▶ **EXTRACTED MATERIAL**
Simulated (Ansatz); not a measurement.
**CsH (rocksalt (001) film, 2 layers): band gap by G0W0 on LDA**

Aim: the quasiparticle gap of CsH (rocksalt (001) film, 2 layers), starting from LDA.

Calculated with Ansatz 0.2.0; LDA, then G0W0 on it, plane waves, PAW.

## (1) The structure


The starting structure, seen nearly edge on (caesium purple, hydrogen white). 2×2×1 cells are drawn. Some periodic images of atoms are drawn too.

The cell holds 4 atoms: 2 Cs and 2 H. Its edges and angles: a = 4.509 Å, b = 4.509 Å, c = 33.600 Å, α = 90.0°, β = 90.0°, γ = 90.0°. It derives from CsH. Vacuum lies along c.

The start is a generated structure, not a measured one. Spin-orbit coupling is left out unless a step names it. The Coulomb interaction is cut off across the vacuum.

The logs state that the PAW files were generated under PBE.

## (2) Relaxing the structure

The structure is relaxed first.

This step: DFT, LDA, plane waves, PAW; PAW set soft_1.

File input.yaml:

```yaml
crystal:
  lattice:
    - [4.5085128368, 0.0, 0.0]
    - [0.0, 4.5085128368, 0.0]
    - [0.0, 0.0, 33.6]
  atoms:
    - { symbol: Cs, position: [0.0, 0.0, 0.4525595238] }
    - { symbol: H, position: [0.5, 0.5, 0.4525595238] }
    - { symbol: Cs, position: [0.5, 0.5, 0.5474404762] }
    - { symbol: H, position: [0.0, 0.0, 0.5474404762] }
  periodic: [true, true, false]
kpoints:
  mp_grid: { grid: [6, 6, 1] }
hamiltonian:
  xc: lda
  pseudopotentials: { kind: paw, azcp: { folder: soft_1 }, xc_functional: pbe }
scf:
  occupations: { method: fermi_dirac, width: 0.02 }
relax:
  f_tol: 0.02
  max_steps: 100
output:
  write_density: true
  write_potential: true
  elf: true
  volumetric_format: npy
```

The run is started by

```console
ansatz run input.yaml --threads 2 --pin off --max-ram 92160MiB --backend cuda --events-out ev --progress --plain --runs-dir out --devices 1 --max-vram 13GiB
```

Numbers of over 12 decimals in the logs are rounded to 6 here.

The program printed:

▶ **WORK TASK**
Beginning at the first line above, repeat exactly until the line containing "Calculated with Ansatz", which is included.

▶ **RESPONSE**
Simulated (Ansatz); not a measurement.
**CsH (rocksalt (001) film, 2 layers): band gap by G0W0 on LDA**

Aim: the quasiparticle gap of CsH (rocksalt (001) film, 2 layers), starting from LDA.

Calculated with Ansatz 0.2.0; LDA, then G0W0 on it, plane waves, PAW.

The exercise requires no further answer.